■ **Dataset entries**:
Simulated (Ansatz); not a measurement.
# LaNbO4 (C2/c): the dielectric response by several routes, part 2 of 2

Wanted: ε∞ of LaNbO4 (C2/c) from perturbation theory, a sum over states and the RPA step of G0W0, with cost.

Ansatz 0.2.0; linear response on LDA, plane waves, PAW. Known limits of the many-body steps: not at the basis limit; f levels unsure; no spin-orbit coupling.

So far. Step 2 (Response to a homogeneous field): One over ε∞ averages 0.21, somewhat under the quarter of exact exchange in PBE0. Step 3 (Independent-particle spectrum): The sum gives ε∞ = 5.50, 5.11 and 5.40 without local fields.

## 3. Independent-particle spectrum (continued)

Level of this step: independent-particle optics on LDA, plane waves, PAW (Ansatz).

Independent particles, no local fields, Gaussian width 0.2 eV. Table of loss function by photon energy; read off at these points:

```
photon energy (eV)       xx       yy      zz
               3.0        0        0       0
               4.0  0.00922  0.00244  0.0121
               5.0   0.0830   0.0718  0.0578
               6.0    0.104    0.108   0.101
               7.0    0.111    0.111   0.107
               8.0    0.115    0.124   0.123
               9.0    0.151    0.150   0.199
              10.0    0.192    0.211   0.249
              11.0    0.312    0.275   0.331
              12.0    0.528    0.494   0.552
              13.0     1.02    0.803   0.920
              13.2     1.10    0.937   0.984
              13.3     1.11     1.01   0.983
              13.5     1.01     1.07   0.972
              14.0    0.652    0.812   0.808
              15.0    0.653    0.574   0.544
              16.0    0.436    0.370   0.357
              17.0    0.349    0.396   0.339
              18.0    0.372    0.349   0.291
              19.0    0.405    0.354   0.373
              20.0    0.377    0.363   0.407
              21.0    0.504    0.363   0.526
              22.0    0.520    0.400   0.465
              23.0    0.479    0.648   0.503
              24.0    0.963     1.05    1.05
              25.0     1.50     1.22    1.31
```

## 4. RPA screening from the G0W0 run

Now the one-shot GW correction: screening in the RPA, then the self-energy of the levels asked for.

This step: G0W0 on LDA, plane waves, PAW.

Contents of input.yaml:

■ **Work request**: The required output is the exact run of lines from the beginning of the listing above to the line that contains "Wanted: ε∞ of", inclusive of both.

■ **Written reply**:
Simulated (Ansatz); not a measurement.
# LaNbO4 (C2/c): the dielectric response by several routes, part 2 of 2

Wanted: ε∞ of LaNbO4 (C2/c) from perturbation theory, a sum over states and the RPA step of G0W0, with cost.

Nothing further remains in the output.